### Dataset
┄┄┄┄┄┄

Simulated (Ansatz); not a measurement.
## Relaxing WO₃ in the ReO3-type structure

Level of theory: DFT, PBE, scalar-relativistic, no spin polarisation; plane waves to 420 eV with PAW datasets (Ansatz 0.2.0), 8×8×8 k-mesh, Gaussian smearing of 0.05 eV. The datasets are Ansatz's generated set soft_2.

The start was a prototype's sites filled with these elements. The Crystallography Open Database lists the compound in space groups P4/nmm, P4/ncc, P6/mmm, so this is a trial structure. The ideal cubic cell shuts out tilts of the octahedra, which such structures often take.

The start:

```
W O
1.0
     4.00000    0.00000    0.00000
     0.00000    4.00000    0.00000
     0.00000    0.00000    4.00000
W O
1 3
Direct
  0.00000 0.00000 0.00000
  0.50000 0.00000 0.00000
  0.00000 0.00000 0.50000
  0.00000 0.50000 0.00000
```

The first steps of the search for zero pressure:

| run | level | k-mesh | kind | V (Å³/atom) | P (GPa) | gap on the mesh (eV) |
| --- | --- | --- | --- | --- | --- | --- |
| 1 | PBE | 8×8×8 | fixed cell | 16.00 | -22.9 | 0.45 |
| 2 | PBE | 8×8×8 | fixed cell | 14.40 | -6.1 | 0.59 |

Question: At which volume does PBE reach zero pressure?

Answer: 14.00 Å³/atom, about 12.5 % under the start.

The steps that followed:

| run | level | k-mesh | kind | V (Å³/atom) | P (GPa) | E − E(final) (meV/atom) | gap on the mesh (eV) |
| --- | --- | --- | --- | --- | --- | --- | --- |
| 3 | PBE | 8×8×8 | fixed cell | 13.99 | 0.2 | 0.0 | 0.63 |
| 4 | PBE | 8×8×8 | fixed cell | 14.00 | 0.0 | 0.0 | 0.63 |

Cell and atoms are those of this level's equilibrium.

┄┄┄┄┄┄

### Requirement
A word-for-word copy of the entries, from the first line through the line containing "0.0 | 0.0 | 0.63 |", is the whole answer.

### Exercise result
Simulated (Ansatz); not a measurement.
## Relaxing WO₃ in the ReO3-type structure

Level of theory: DFT, PBE, scalar-relativistic, no spin polarisation; plane waves to 420 eV with PAW datasets (Ansatz 0.2.0), 8×8×8 k-mesh, Gaussian smearing of 0.05 eV. The datasets are Ansatz's generated set soft_2.

The start was a prototype's sites filled with these elements. The Crystallography Open Database lists the compound in space groups P4/nmm, P4/ncc, P6/mmm, so this is a trial structure. The ideal cubic cell shuts out tilts of the octahedra, which such structures often take.

The start:

```
W O
1.0
     4.00000    0.00000    0.00000
     0.00000    4.00000    0.00000
     0.00000    0.00000    4.00000
W O
1 3
Direct
  0.00000 0.00000 0.00000
  0.50000 0.00000 0.00000
  0.00000 0.00000 0.50000
  0.00000 0.50000 0.00000
```

The first steps of the search for zero pressure:

| run | level | k-mesh | kind | V (Å³/atom) | P (GPa) | gap on the mesh (eV) |
| --- | --- | --- | --- | --- | --- | --- |
| 1 | PBE | 8×8×8 | fixed cell | 16.00 | -22.9 | 0.45 |
| 2 | PBE | 8×8×8 | fixed cell | 14.40 | -6.1 | 0.59 |

Question: At which volume does PBE reach zero pressure?

Answer: 14.00 Å³/atom, about 12.5 % under the start.

The steps that followed:

| run | level | k-mesh | kind | V (Å³/atom) | P (GPa) | E − E(final) (meV/atom) | gap on the mesh (eV) |
| --- | --- | --- | --- | --- | --- | --- | --- |
| 3 | PBE | 8×8×8 | fixed cell | 13.99 | 0.2 | 0.0 | 0.63 |
| 4 | PBE | 8×8×8 | fixed cell | 14.00 | 0.0 | 0.0 | 0.63 |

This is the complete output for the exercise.